### Extracted entries
===============
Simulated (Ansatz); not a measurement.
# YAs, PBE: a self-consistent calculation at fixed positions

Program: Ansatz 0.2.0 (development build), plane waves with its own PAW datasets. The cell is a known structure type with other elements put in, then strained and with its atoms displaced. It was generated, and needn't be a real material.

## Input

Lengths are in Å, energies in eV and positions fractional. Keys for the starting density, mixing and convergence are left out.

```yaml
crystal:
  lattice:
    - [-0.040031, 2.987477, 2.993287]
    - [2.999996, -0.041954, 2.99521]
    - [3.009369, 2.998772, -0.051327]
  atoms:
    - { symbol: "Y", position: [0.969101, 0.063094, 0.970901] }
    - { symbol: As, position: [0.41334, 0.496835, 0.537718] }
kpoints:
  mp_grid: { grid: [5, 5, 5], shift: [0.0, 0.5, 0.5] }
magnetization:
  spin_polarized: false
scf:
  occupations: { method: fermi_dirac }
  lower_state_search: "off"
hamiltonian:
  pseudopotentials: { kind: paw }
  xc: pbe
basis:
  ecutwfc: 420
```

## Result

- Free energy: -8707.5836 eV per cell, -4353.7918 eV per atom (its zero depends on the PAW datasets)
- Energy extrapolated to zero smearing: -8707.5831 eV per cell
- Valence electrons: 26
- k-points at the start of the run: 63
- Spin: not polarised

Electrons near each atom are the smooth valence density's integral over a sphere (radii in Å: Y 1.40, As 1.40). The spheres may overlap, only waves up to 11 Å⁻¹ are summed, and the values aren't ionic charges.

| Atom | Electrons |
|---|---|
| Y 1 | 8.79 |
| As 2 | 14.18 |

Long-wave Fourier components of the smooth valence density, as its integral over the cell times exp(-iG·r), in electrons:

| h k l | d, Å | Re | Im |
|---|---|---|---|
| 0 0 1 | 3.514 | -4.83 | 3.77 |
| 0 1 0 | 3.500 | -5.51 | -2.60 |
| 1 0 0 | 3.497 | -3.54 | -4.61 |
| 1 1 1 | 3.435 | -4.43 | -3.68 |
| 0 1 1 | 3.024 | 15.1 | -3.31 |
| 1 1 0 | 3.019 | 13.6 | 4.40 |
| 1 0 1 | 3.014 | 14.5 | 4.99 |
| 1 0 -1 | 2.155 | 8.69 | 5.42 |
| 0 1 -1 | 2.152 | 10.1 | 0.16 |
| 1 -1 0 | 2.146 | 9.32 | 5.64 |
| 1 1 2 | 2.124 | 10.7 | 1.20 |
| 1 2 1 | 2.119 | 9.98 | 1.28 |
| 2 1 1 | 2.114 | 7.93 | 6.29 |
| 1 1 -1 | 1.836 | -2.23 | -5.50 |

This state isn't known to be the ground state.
===============

In the material above, locate the line containing "- Energy extrapolated" and the line containing "-2.23 | -5.50 |". Transcribe exactly those two lines and every line between them, and nothing more.

- Energy extrapolated to zero smearing: -8707.5831 eV per cell
- Valence electrons: 26
- k-points at the start of the run: 63
- Spin: not polarised

Electrons near each atom are the smooth valence density's integral over a sphere (radii in Å: Y 1.40, As 1.40). The spheres may overlap, only waves up to 11 Å⁻¹ are summed, and the values aren't ionic charges.

| Atom | Electrons |
|---|---|
| Y 1 | 8.79 |
| As 2 | 14.18 |

Long-wave Fourier components of the smooth valence density, as its integral over the cell times exp(-iG·r), in electrons:

| h k l | d, Å | Re | Im |
|---|---|---|---|
| 0 0 1 | 3.514 | -4.83 | 3.77 |
| 0 1 0 | 3.500 | -5.51 | -2.60 |
| 1 0 0 | 3.497 | -3.54 | -4.61 |
| 1 1 1 | 3.435 | -4.43 | -3.68 |
| 0 1 1 | 3.024 | 15.1 | -3.31 |
| 1 1 0 | 3.019 | 13.6 | 4.40 |
| 1 0 1 | 3.014 | 14.5 | 4.99 |
| 1 0 -1 | 2.155 | 8.69 | 5.42 |
| 0 1 -1 | 2.152 | 10.1 | 0.16 |
| 1 -1 0 | 2.146 | 9.32 | 5.64 |
| 1 1 2 | 2.124 | 10.7 | 1.20 |
| 1 2 1 | 2.119 | 9.98 | 1.28 |
| 2 1 1 | 2.114 | 7.93 | 6.29 |
| 1 1 -1 | 1.836 | -2.23 | -5.50 |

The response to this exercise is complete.